===============

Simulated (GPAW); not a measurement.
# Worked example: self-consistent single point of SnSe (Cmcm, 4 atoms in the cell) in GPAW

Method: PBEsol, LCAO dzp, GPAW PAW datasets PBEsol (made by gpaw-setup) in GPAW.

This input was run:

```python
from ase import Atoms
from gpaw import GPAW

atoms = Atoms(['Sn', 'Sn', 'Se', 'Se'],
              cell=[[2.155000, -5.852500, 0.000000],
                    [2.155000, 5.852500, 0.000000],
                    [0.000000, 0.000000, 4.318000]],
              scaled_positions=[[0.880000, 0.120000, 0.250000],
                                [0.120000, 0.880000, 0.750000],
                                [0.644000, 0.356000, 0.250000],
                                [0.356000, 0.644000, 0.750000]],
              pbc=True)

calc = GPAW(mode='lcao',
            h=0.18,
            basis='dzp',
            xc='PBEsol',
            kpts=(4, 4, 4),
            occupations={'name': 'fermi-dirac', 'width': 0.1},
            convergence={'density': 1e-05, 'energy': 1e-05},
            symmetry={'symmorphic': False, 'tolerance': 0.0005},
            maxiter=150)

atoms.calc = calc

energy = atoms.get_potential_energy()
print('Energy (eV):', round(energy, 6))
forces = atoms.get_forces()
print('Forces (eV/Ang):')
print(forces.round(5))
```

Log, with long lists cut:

===============

-- Exercise --
Repeat every record, keeping each word and mark exactly as it is.

-- Exercise solution --
Simulated (GPAW); not a measurement.
# Worked example: self-consistent single point of SnSe (Cmcm, 4 atoms in the cell) in GPAW

Method: PBEsol, LCAO dzp, GPAW PAW datasets PBEsol (made by gpaw-setup) in GPAW.

This input was run:

```python
from ase import Atoms
from gpaw import GPAW

atoms = Atoms(['Sn', 'Sn', 'Se', 'Se'],
              cell=[[2.155000, -5.852500, 0.000000],
                    [2.155000, 5.852500, 0.000000],
                    [0.000000, 0.000000, 4.318000]],
              scaled_positions=[[0.880000, 0.120000, 0.250000],
                                [0.120000, 0.880000, 0.750000],
                                [0.644000, 0.356000, 0.250000],
                                [0.356000, 0.644000, 0.750000]],
              pbc=True)

calc = GPAW(mode='lcao',
            h=0.18,
            basis='dzp',
            xc='PBEsol',
            kpts=(4, 4, 4),
            occupations={'name': 'fermi-dirac', 'width': 0.1},
            convergence={'density': 1e-05, 'energy': 1e-05},
            symmetry={'symmorphic': False, 'tolerance': 0.0005},
            maxiter=150)

atoms.calc = calc

energy = atoms.get_potential_energy()
print('Energy (eV):', round(energy, 6))
forces = atoms.get_forces()
print('Forces (eV/Ang):')
print(forces.round(5))
```

Log, with long lists cut:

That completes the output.